Exercise →
The response must contain all of the entries, each one repeated exactly.

Data →
++++++++++++++++++++
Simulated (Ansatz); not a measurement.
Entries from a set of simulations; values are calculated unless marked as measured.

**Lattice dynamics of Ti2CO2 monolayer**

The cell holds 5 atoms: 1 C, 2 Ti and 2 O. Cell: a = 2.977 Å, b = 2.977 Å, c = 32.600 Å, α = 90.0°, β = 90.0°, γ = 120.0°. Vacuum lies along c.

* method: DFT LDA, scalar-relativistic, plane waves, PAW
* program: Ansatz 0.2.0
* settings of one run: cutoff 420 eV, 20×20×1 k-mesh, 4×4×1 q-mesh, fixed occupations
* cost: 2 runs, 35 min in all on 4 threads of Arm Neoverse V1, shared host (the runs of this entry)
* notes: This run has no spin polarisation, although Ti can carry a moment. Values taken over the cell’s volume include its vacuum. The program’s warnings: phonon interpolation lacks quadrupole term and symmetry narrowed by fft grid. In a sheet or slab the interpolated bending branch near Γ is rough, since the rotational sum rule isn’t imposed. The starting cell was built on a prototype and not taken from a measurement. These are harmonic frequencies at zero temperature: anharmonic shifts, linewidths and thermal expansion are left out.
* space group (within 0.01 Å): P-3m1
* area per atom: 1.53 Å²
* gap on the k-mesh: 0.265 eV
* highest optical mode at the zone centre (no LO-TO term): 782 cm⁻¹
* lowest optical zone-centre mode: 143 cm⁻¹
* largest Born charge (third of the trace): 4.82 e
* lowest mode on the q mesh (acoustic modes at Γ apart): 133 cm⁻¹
++++++++++++++++++++

Answer section →
Simulated (Ansatz); not a measurement.
Entries from a set of simulations; values are calculated unless marked as measured.

**Lattice dynamics of Ti2CO2 monolayer**

The cell holds 5 atoms: 1 C, 2 Ti and 2 O. Cell: a = 2.977 Å, b = 2.977 Å, c = 32.600 Å, α = 90.0°, β = 90.0°, γ = 120.0°. Vacuum lies along c.

* method: DFT LDA, scalar-relativistic, plane waves, PAW
* program: Ansatz 0.2.0
* settings of one run: cutoff 420 eV, 20×20×1 k-mesh, 4×4×1 q-mesh, fixed occupations
* cost: 2 runs, 35 min in all on 4 threads of Arm Neoverse V1, shared host (the runs of this entry)
* notes: This run has no spin polarisation, although Ti can carry a moment. Values taken over the cell’s volume include its vacuum. The program’s warnings: phonon interpolation lacks quadrupole term and symmetry narrowed by fft grid. In a sheet or slab the interpolated bending branch near Γ is rough, since the rotational sum rule isn’t imposed. The starting cell was built on a prototype and not taken from a measurement. These are harmonic frequencies at zero temperature: anharmonic shifts, linewidths and thermal expansion are left out.
* space group (within 0.01 Å): P-3m1
* area per atom: 1.53 Å²
* gap on the k-mesh: 0.265 eV
* highest optical mode at the zone centre (no LO-TO term): 782 cm⁻¹
* lowest optical zone-centre mode: 143 cm⁻¹
* largest Born charge (third of the trace): 4.82 e
* lowest mode on the q mesh (acoustic modes at Γ apart): 133 cm⁻¹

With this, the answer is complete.